Work item: Emit an exact copy of the lines running from the start of the records to the line containing "### Which is", both included.

Recorded information:
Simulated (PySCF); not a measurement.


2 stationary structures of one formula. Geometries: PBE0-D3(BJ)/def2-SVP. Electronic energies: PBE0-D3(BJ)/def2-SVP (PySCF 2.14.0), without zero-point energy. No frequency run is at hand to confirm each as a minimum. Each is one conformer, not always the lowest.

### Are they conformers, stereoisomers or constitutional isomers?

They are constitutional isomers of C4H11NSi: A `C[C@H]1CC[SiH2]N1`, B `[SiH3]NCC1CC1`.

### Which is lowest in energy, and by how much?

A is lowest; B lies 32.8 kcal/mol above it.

Worked solution:
Simulated (PySCF); not a measurement.


2 stationary structures of one formula. Geometries: PBE0-D3(BJ)/def2-SVP. Electronic energies: PBE0-D3(BJ)/def2-SVP (PySCF 2.14.0), without zero-point energy. No frequency run is at hand to confirm each as a minimum. Each is one conformer, not always the lowest.

### Are they conformers, stereoisomers or constitutional isomers?

They are constitutional isomers of C4H11NSi: A `C[C@H]1CC[SiH2]N1`, B `[SiH3]NCC1CC1`.

### Which is lowest in energy, and by how much?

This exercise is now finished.